* [Work task]
Start at the first line of the material below and retype each line through the one containing "## Metal on semiconductor: SiC/GaN/HfN", exactly.

________________
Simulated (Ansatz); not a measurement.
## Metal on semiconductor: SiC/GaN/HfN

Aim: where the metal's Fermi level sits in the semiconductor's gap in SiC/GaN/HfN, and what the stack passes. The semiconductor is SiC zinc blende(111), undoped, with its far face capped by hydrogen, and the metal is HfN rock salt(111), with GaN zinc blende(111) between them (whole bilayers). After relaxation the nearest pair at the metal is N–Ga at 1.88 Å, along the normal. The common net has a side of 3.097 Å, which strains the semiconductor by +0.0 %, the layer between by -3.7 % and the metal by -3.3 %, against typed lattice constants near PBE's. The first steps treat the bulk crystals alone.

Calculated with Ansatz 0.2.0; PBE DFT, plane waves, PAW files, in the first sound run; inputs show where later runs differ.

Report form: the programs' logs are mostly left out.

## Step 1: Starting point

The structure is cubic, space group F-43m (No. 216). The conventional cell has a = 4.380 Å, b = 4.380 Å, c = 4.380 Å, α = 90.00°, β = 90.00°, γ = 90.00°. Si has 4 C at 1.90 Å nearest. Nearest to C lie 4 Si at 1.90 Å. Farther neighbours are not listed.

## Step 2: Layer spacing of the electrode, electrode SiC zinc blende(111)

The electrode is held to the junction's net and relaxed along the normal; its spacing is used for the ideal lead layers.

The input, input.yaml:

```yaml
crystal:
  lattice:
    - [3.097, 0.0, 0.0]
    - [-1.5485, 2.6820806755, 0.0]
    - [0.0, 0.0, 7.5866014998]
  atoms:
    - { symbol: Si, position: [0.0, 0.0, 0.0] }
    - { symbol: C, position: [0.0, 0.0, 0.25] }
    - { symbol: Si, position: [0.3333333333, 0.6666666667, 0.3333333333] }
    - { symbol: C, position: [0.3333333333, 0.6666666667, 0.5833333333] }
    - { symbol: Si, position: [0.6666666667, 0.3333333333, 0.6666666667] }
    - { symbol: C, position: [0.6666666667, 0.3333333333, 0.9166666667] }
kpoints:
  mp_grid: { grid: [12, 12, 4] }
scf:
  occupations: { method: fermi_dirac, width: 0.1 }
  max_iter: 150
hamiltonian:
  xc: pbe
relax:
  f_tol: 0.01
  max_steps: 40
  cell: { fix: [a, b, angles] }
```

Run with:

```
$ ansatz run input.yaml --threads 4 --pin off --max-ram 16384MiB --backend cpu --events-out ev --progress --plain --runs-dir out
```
________________

* [Written reply]
Simulated (Ansatz); not a measurement.
## Metal on semiconductor: SiC/GaN/HfN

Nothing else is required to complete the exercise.